*** Data excerpts ***
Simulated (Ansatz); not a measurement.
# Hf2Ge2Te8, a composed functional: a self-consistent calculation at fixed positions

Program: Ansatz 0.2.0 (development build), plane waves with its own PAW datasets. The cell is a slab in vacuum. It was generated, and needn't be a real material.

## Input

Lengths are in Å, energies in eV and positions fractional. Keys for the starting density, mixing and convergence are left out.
*** End of Data excerpts ***

▸ Activity
Every entry should be output exactly as written, please.

▸ Answer box
Simulated (Ansatz); not a measurement.
# Hf2Ge2Te8, a composed functional: a self-consistent calculation at fixed positions

Program: Ansatz 0.2.0 (development build), plane waves with its own PAW datasets. The cell is a slab in vacuum. It was generated, and needn't be a real material.

## Input

Lengths are in Å, energies in eV and positions fractional. Keys for the starting density, mixing and convergence are left out.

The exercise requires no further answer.